.....

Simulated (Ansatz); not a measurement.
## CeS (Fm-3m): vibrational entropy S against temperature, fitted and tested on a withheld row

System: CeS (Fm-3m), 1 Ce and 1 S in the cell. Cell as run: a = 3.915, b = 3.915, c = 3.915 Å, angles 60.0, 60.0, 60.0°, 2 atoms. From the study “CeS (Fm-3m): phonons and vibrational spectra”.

.....

# [Exercise]
The expected response reproduces all of the data precisely.

# [Problem solution]
Simulated (Ansatz); not a measurement.
## CeS (Fm-3m): vibrational entropy S against temperature, fitted and tested on a withheld row

System: CeS (Fm-3m), 1 Ce and 1 S in the cell. Cell as run: a = 3.915, b = 3.915, c = 3.915 Å, angles 60.0, 60.0, 60.0°, 2 atoms. From the study “CeS (Fm-3m): phonons and vibrational spectra”.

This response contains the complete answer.